Write out the entries once more, exactly as they appear.

*** Begin section ***
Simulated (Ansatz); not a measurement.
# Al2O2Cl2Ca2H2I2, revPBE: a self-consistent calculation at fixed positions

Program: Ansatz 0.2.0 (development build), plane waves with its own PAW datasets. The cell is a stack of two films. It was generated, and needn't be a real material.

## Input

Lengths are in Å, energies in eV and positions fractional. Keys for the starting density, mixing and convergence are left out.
*** End section ***

Worked solution:
Simulated (Ansatz); not a measurement.
# Al2O2Cl2Ca2H2I2, revPBE: a self-consistent calculation at fixed positions

Program: Ansatz 0.2.0 (development build), plane waves with its own PAW datasets. The cell is a stack of two films. It was generated, and needn't be a real material.

## Input

Lengths are in Å, energies in eV and positions fractional. Keys for the starting density, mixing and convergence are left out.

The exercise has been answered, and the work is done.